§ **Recorded information**:
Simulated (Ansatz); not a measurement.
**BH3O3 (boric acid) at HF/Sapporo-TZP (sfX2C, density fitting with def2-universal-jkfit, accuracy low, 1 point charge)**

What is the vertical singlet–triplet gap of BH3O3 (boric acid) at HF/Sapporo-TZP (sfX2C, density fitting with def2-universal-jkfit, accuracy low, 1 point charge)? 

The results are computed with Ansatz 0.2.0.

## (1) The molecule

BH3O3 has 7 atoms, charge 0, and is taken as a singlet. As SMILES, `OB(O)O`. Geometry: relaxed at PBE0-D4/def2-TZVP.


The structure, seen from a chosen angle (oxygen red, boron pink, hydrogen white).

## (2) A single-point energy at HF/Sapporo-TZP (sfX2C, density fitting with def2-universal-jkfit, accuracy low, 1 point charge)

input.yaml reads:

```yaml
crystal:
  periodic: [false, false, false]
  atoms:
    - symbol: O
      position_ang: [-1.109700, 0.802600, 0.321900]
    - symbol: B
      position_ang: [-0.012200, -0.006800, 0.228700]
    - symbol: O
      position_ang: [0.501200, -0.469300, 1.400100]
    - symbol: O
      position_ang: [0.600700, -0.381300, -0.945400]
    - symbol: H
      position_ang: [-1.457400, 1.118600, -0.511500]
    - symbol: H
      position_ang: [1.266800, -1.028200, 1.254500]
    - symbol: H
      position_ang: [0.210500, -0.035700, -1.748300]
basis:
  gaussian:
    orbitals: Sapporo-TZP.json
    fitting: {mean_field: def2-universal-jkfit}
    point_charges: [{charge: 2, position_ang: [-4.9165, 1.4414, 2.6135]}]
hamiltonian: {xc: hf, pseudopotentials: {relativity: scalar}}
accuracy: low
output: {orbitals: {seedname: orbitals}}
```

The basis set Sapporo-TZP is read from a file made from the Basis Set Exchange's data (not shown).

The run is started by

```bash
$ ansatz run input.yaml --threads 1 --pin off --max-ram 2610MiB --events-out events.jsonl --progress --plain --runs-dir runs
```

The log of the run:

§ **Assignment**:
Start with the line above that contains "What is the" and end with the line that contains "The structure, seen". Write out those lines exactly, and only those.

§ **Reply**:
What is the vertical singlet–triplet gap of BH3O3 (boric acid) at HF/Sapporo-TZP (sfX2C, density fitting with def2-universal-jkfit, accuracy low, 1 point charge)? 

The results are computed with Ansatz 0.2.0.

## (1) The molecule

BH3O3 has 7 atoms, charge 0, and is taken as a singlet. As SMILES, `OB(O)O`. Geometry: relaxed at PBE0-D4/def2-TZVP.


The structure, seen from a chosen angle (oxygen red, boron pink, hydrogen white).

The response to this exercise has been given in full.